• **Supplied material**:
* * * * * * * * *
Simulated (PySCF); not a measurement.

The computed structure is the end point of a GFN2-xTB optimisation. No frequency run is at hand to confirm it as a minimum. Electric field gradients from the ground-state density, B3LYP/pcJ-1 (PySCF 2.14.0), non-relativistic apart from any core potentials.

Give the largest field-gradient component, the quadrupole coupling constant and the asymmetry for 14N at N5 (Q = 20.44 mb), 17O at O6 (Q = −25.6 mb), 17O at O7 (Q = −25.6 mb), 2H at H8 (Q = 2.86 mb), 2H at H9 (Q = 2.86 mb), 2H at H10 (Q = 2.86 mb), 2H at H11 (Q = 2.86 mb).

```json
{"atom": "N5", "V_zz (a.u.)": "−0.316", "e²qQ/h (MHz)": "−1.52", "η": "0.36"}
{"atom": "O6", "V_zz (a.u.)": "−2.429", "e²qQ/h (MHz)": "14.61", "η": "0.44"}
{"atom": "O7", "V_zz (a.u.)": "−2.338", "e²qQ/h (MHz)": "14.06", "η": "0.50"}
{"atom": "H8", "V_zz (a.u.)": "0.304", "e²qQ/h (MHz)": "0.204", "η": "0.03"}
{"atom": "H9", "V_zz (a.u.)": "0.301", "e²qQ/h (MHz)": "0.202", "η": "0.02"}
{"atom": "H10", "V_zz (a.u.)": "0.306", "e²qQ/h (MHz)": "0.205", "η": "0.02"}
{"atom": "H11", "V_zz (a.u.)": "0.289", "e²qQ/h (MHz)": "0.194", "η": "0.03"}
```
* * * * * * * * *

• **Work item**:
Starting with the first line of the entries and ending with the line that has "The computed structure", copy each line exactly and add nothing.

• **Exercise result**:
Simulated (PySCF); not a measurement.

The computed structure is the end point of a GFN2-xTB optimisation. No frequency run is at hand to confirm it as a minimum. Electric field gradients from the ground-state density, B3LYP/pcJ-1 (PySCF 2.14.0), non-relativistic apart from any core potentials.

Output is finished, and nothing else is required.